── DATA RECORDS
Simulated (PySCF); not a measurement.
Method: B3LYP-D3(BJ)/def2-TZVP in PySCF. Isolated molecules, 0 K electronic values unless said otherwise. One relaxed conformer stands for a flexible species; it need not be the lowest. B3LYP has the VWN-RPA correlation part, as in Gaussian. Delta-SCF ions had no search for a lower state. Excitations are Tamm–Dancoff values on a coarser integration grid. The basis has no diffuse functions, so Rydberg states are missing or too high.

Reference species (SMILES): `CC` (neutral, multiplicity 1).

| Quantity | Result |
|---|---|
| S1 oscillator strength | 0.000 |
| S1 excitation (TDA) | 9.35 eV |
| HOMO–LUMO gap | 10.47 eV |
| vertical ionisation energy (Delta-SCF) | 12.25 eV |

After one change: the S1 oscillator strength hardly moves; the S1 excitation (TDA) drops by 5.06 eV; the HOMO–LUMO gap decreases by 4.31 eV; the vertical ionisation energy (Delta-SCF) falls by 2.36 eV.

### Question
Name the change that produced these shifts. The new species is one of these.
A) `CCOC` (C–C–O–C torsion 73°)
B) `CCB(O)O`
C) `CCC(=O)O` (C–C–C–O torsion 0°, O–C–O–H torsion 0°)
────

**WORK TASK:** Go through the records above and copy each one exactly.

**ANSWER BOX:**
Simulated (PySCF); not a measurement.
Method: B3LYP-D3(BJ)/def2-TZVP in PySCF. Isolated molecules, 0 K electronic values unless said otherwise. One relaxed conformer stands for a flexible species; it need not be the lowest. B3LYP has the VWN-RPA correlation part, as in Gaussian. Delta-SCF ions had no search for a lower state. Excitations are Tamm–Dancoff values on a coarser integration grid. The basis has no diffuse functions, so Rydberg states are missing or too high.

Reference species (SMILES): `CC` (neutral, multiplicity 1).

| Quantity | Result |
|---|---|
| S1 oscillator strength | 0.000 |
| S1 excitation (TDA) | 9.35 eV |
| HOMO–LUMO gap | 10.47 eV |
| vertical ionisation energy (Delta-SCF) | 12.25 eV |

After one change: the S1 oscillator strength hardly moves; the S1 excitation (TDA) drops by 5.06 eV; the HOMO–LUMO gap decreases by 4.31 eV; the vertical ionisation energy (Delta-SCF) falls by 2.36 eV.

### Question
Name the change that produced these shifts. The new species is one of these.
A) `CCOC` (C–C–O–C torsion 73°)
B) `CCB(O)O`
C) `CCC(=O)O` (C–C–C–O torsion 0°, O–C–O–H torsion 0°)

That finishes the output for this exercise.